** SUPPLIED RECORDS follows **

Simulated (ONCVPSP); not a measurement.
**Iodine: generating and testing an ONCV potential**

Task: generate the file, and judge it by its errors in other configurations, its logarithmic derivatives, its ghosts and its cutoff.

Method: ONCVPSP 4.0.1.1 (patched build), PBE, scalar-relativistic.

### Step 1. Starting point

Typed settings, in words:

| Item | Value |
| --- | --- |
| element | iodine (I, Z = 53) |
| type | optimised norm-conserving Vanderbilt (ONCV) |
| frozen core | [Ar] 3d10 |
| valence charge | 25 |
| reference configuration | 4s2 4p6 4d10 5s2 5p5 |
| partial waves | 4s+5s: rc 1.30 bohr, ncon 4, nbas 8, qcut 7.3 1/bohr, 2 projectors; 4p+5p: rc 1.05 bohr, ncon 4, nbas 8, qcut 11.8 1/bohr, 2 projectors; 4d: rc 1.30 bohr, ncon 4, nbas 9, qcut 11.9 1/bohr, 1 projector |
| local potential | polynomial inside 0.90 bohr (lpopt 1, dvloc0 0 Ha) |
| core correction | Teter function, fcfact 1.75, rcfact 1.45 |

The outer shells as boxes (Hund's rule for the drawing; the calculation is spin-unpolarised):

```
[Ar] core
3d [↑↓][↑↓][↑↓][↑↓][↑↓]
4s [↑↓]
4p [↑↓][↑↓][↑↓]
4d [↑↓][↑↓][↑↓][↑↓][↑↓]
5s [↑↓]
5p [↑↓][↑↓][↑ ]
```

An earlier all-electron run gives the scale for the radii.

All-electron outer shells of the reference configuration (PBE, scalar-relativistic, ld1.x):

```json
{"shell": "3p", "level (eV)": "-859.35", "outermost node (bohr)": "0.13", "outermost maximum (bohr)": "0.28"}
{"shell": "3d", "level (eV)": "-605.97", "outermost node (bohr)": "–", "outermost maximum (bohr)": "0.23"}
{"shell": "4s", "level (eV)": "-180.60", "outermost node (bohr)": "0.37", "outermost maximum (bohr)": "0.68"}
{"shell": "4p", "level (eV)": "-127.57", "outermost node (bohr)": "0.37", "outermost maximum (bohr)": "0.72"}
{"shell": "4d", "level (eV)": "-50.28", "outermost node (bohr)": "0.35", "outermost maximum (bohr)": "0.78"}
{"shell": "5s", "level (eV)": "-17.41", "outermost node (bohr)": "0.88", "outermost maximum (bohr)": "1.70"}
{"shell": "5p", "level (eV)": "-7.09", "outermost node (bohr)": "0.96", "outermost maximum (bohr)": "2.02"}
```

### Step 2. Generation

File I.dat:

** End of SUPPLIED RECORDS **

**ASSIGNED TASK:**
Beginning at the first line of the data above, retype each line until you reach the line containing "Method: ONCVPSP 4.0.1.1", and include that one too. Add nothing else.

**WORKED SOLUTION:**
Simulated (ONCVPSP); not a measurement.
**Iodine: generating and testing an ONCV potential**

Task: generate the file, and judge it by its errors in other configurations, its logarithmic derivatives, its ghosts and its cutoff.

Method: ONCVPSP 4.0.1.1 (patched build), PBE, scalar-relativistic.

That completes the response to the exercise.